____ ENTRIES SUPPLIED

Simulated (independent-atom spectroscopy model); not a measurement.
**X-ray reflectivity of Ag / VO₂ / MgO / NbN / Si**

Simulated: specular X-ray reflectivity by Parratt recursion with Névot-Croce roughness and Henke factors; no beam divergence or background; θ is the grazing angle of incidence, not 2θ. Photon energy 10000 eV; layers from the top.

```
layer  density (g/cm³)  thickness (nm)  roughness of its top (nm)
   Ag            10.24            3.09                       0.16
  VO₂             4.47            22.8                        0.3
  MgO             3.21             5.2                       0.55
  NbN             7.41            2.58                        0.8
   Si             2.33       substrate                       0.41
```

________

◆ TASK ITEM:
Leave out every line after the one with "MgO / NbN / Si**". Reproduce the material above exactly from its first line through that line.

◆ TASK SOLUTION:
Simulated (independent-atom spectroscopy model); not a measurement.
**X-ray reflectivity of Ag / VO₂ / MgO / NbN / Si**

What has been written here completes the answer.